Top of Entries supplied
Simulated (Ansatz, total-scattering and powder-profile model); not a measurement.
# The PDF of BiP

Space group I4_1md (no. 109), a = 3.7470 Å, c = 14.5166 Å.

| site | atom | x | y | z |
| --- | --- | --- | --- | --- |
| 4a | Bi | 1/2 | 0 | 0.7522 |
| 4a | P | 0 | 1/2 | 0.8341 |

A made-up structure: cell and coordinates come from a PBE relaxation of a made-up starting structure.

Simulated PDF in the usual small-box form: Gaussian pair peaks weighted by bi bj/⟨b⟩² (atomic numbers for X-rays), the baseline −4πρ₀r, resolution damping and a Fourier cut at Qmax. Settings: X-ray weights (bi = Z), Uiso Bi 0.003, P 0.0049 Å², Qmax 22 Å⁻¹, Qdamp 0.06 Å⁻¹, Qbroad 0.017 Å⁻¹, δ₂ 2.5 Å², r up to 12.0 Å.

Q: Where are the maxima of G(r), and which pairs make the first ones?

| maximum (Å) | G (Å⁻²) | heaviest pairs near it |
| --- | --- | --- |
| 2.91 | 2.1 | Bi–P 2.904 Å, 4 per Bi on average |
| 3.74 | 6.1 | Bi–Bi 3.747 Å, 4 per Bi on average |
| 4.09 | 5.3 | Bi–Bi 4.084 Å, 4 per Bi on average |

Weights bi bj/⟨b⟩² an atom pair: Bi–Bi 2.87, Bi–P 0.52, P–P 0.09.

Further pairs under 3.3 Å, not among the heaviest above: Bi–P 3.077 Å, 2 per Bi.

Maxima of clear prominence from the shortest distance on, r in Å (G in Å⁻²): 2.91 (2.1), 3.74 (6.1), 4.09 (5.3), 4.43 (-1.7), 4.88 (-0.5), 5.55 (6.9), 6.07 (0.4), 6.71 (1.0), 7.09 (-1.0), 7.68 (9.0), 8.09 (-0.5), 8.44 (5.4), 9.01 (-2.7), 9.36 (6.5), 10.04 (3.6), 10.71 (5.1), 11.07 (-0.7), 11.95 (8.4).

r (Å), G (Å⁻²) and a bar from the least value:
Bottom of Entries supplied

#### [Required action]
Only those lines of the entries above that run from the line containing "pairs near it |" to the line containing "4.084 Å, 4 per Bi on average |", both included, should be transcribed exactly.

#### [Written response]
| maximum (Å) | G (Å⁻²) | heaviest pairs near it |
| --- | --- | --- |
| 2.91 | 2.1 | Bi–P 2.904 Å, 4 per Bi on average |
| 3.74 | 6.1 | Bi–Bi 3.747 Å, 4 per Bi on average |
| 4.09 | 5.3 | Bi–Bi 4.084 Å, 4 per Bi on average |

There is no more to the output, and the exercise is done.